-- Exercise data follows --

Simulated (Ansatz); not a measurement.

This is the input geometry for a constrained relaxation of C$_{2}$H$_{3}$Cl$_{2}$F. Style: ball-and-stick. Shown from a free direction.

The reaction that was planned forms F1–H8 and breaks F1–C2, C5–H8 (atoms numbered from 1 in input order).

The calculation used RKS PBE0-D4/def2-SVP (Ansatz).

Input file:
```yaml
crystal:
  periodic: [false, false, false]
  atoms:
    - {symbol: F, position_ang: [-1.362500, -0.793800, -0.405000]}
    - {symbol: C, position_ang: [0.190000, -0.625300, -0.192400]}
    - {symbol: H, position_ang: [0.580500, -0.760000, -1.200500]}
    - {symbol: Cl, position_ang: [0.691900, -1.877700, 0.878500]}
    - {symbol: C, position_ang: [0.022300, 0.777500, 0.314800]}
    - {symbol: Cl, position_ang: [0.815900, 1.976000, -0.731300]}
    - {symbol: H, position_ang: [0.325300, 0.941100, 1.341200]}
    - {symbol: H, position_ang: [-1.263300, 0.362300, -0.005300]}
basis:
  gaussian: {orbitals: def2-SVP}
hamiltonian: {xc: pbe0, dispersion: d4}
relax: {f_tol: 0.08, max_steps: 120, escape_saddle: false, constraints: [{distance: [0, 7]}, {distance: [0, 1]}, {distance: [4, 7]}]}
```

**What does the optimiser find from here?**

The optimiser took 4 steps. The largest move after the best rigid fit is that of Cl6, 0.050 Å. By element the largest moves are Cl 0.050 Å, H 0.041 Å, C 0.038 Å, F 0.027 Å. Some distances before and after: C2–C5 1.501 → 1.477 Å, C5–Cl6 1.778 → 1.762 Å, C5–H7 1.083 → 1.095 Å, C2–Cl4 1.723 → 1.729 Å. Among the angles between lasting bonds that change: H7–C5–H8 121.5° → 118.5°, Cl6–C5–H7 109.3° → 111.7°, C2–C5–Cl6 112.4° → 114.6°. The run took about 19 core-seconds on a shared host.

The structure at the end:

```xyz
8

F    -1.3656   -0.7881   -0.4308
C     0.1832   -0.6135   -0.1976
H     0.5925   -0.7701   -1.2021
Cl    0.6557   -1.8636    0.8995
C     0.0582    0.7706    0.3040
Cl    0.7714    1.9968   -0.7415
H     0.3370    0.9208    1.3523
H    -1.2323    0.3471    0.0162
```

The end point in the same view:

-- Exercise data concluded --

> Work task
Begin at the top of the records above and quote each line exactly, ending with the line that contains "find from here?**".

> Exercise answer
Simulated (Ansatz); not a measurement.

This is the input geometry for a constrained relaxation of C$_{2}$H$_{3}$Cl$_{2}$F. Style: ball-and-stick. Shown from a free direction.

The reaction that was planned forms F1–H8 and breaks F1–C2, C5–H8 (atoms numbered from 1 in input order).

The calculation used RKS PBE0-D4/def2-SVP (Ansatz).

Input file:
```yaml
crystal:
  periodic: [false, false, false]
  atoms:
    - {symbol: F, position_ang: [-1.362500, -0.793800, -0.405000]}
    - {symbol: C, position_ang: [0.190000, -0.625300, -0.192400]}
    - {symbol: H, position_ang: [0.580500, -0.760000, -1.200500]}
    - {symbol: Cl, position_ang: [0.691900, -1.877700, 0.878500]}
    - {symbol: C, position_ang: [0.022300, 0.777500, 0.314800]}
    - {symbol: Cl, position_ang: [0.815900, 1.976000, -0.731300]}
    - {symbol: H, position_ang: [0.325300, 0.941100, 1.341200]}
    - {symbol: H, position_ang: [-1.263300, 0.362300, -0.005300]}
basis:
  gaussian: {orbitals: def2-SVP}
hamiltonian: {xc: pbe0, dispersion: d4}
relax: {f_tol: 0.08, max_steps: 120, escape_saddle: false, constraints: [{distance: [0, 7]}, {distance: [0, 1]}, {distance: [4, 7]}]}
```

**What does the optimiser find from here?**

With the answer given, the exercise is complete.